:: Assigned task ::
Print the lines that run from the line with "# Energy, volume and coordination in LiAg" to the line with "Theory: DFT PBE, scalar-relativistic, plane", keeping both end lines, exactly as they appear in the entries below, and nothing else.

:: Given records ::
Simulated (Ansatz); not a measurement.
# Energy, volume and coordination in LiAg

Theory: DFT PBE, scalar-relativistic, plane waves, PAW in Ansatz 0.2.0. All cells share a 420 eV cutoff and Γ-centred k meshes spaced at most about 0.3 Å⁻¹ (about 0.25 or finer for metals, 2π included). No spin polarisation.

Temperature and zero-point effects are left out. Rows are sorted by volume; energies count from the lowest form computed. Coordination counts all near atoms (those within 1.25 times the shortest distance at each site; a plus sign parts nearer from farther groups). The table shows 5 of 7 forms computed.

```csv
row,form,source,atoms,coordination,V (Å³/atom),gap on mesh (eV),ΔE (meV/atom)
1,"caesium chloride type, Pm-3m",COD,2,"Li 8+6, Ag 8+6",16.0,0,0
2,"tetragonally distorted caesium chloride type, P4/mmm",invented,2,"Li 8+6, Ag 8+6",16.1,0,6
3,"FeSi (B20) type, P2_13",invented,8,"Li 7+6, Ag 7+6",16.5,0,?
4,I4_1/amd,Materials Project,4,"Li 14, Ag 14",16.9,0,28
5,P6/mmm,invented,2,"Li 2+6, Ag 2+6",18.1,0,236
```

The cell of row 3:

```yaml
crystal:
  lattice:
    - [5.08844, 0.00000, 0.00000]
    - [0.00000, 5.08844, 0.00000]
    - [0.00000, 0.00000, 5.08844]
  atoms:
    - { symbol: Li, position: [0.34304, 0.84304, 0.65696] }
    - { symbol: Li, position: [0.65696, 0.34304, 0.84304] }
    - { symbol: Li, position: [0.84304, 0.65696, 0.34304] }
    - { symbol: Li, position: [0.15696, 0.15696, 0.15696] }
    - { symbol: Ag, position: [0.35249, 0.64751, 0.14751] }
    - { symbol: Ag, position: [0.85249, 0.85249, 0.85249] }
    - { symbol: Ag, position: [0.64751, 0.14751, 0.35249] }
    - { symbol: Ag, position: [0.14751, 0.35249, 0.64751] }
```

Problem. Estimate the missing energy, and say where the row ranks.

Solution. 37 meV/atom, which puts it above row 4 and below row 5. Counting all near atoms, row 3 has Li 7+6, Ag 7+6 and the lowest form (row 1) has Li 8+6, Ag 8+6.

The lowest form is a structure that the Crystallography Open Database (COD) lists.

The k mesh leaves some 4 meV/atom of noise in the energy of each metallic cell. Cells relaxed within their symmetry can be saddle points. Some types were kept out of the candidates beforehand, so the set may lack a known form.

:: Written answer ::
# Energy, volume and coordination in LiAg

Theory: DFT PBE, scalar-relativistic, plane waves, PAW in Ansatz 0.2.0. All cells share a 420 eV cutoff and Γ-centred k meshes spaced at most about 0.3 Å⁻¹ (about 0.25 or finer for metals, 2π included). No spin polarisation.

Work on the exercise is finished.